Assigned task
Extract the full set of records, then give each one again exactly.

====

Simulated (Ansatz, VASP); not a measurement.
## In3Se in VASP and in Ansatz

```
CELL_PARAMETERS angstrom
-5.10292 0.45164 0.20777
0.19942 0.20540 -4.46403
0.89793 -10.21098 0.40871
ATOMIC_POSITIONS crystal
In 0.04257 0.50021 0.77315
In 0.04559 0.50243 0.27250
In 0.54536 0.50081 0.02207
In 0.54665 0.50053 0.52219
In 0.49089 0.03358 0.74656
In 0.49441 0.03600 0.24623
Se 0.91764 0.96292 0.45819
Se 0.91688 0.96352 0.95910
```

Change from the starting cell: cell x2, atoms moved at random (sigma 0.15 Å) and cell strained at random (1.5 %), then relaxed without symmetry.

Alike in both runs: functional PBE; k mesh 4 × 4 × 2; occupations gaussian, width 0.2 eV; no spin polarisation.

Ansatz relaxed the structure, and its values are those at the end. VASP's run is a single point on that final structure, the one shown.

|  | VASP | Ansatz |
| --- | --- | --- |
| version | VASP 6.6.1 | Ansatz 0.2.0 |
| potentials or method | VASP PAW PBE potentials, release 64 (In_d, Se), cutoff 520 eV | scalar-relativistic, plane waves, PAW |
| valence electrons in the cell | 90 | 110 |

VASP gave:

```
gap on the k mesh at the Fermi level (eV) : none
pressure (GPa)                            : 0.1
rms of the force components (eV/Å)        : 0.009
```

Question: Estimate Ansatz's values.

====

Your response
Simulated (Ansatz, VASP); not a measurement.
## In3Se in VASP and in Ansatz

```
CELL_PARAMETERS angstrom
-5.10292 0.45164 0.20777
0.19942 0.20540 -4.46403
0.89793 -10.21098 0.40871
ATOMIC_POSITIONS crystal
In 0.04257 0.50021 0.77315
In 0.04559 0.50243 0.27250
In 0.54536 0.50081 0.02207
In 0.54665 0.50053 0.52219
In 0.49089 0.03358 0.74656
In 0.49441 0.03600 0.24623
Se 0.91764 0.96292 0.45819
Se 0.91688 0.96352 0.95910
```

Change from the starting cell: cell x2, atoms moved at random (sigma 0.15 Å) and cell strained at random (1.5 %), then relaxed without symmetry.

Alike in both runs: functional PBE; k mesh 4 × 4 × 2; occupations gaussian, width 0.2 eV; no spin polarisation.

Ansatz relaxed the structure, and its values are those at the end. VASP's run is a single point on that final structure, the one shown.

|  | VASP | Ansatz |
| --- | --- | --- |
| version | VASP 6.6.1 | Ansatz 0.2.0 |
| potentials or method | VASP PAW PBE potentials, release 64 (In_d, Se), cutoff 520 eV | scalar-relativistic, plane waves, PAW |
| valence electrons in the cell | 90 | 110 |

VASP gave:

```
gap on the k mesh at the Fermi level (eV) : none
pressure (GPa)                            : 0.1
rms of the force components (eV/Å)        : 0.009
```

Question: Estimate Ansatz's values.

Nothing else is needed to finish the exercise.